□ □ □ □ □ □ □

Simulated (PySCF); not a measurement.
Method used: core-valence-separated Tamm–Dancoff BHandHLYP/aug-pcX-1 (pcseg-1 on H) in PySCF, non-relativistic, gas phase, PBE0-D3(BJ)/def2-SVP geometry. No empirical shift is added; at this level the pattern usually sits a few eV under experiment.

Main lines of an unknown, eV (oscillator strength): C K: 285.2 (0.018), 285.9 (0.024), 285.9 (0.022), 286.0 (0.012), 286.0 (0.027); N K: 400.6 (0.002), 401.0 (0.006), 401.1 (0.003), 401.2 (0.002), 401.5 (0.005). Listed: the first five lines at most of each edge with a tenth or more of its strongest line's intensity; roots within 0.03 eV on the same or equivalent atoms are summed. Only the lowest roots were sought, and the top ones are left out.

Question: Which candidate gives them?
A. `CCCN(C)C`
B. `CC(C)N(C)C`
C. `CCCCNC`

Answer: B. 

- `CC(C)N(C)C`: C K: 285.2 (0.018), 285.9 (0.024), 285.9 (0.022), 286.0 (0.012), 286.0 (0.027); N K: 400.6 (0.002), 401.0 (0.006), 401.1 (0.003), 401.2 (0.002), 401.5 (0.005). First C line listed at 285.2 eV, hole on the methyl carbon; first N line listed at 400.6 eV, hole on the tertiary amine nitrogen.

□ □ □ □ □ □ □

» Activity:
The output should be a character-exact copy of all entries.

» Task output:
Simulated (PySCF); not a measurement.
Method used: core-valence-separated Tamm–Dancoff BHandHLYP/aug-pcX-1 (pcseg-1 on H) in PySCF, non-relativistic, gas phase, PBE0-D3(BJ)/def2-SVP geometry. No empirical shift is added; at this level the pattern usually sits a few eV under experiment.

Main lines of an unknown, eV (oscillator strength): C K: 285.2 (0.018), 285.9 (0.024), 285.9 (0.022), 286.0 (0.012), 286.0 (0.027); N K: 400.6 (0.002), 401.0 (0.006), 401.1 (0.003), 401.2 (0.002), 401.5 (0.005). Listed: the first five lines at most of each edge with a tenth or more of its strongest line's intensity; roots within 0.03 eV on the same or equivalent atoms are summed. Only the lowest roots were sought, and the top ones are left out.

Question: Which candidate gives them?
A. `CCCN(C)C`
B. `CC(C)N(C)C`
C. `CCCCNC`

Answer: B. 

- `CC(C)N(C)C`: C K: 285.2 (0.018), 285.9 (0.024), 285.9 (0.022), 286.0 (0.012), 286.0 (0.027); N K: 400.6 (0.002), 401.0 (0.006), 401.1 (0.003), 401.2 (0.002), 401.5 (0.005). First C line listed at 285.2 eV, hole on the methyl carbon; first N line listed at 400.6 eV, hole on the tertiary amine nitrogen.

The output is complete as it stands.